■ **Raw data**:
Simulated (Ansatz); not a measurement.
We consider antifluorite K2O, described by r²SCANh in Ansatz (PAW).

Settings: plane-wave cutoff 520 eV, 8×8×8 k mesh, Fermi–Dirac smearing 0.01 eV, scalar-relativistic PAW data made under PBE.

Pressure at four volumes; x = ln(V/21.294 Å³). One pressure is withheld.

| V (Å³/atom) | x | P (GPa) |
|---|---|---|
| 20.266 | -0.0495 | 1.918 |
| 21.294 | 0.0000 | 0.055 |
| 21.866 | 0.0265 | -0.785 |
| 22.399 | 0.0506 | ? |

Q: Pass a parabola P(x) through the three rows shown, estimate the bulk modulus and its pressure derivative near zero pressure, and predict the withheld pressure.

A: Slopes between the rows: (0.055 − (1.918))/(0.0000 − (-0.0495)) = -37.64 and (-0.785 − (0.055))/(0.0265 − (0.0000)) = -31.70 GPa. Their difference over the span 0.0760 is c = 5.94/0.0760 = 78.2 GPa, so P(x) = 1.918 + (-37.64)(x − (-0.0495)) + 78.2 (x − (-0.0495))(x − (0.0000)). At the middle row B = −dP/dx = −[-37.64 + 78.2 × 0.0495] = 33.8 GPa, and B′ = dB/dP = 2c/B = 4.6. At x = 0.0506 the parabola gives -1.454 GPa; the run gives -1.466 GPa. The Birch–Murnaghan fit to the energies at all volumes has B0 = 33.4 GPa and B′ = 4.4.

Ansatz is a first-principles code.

■ **Task item**:
What you return should be the lines from the start of the data through the line with "0.0506 | ? |", quoted exactly and nothing more.

■ **Task output**:
Simulated (Ansatz); not a measurement.
We consider antifluorite K2O, described by r²SCANh in Ansatz (PAW).

Settings: plane-wave cutoff 520 eV, 8×8×8 k mesh, Fermi–Dirac smearing 0.01 eV, scalar-relativistic PAW data made under PBE.

Pressure at four volumes; x = ln(V/21.294 Å³). One pressure is withheld.

| V (Å³/atom) | x | P (GPa) |
|---|---|---|
| 20.266 | -0.0495 | 1.918 |
| 21.294 | 0.0000 | 0.055 |
| 21.866 | 0.0265 | -0.785 |
| 22.399 | 0.0506 | ? |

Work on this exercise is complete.